·····

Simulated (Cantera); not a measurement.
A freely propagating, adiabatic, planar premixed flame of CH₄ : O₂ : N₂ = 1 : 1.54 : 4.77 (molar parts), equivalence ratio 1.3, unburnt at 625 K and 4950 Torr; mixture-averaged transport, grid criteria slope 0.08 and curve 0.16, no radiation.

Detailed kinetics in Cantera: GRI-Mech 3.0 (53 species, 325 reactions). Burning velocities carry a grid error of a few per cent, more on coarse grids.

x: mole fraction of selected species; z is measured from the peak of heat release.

·····

● REQUIRED ACTION
Taking the entries above, restate exactly those lines that fall between the line with "A freely propagating, adiabatic, planar" and the line with "Detailed kinetics in", keeping both of those lines too.

● TASK ANSWER
A freely propagating, adiabatic, planar premixed flame of CH₄ : O₂ : N₂ = 1 : 1.54 : 4.77 (molar parts), equivalence ratio 1.3, unburnt at 625 K and 4950 Torr; mixture-averaged transport, grid criteria slope 0.08 and curve 0.16, no radiation.

Detailed kinetics in Cantera: GRI-Mech 3.0 (53 species, 325 reactions). Burning velocities carry a grid error of a few per cent, more on coarse grids.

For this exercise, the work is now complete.